A complete and exact copy of the data below is the task.

** Data for analysis follows **

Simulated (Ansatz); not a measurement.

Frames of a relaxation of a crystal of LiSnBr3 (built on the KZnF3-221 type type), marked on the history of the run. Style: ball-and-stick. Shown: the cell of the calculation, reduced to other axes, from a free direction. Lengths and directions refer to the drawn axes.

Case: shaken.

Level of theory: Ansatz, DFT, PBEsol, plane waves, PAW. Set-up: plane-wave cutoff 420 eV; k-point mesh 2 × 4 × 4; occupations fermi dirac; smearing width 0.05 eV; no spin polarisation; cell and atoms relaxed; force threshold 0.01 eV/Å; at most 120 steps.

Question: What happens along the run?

** End of Data for analysis **

● Worked solution:
Simulated (Ansatz); not a measurement.

Frames of a relaxation of a crystal of LiSnBr3 (built on the KZnF3-221 type type), marked on the history of the run. Style: ball-and-stick. Shown: the cell of the calculation, reduced to other axes, from a free direction. Lengths and directions refer to the drawn axes.

Case: shaken.

Level of theory: Ansatz, DFT, PBEsol, plane waves, PAW. Set-up: plane-wave cutoff 420 eV; k-point mesh 2 × 4 × 4; occupations fermi dirac; smearing width 0.05 eV; no spin polarisation; cell and atoms relaxed; force threshold 0.01 eV/Å; at most 120 steps.

Question: What happens along the run?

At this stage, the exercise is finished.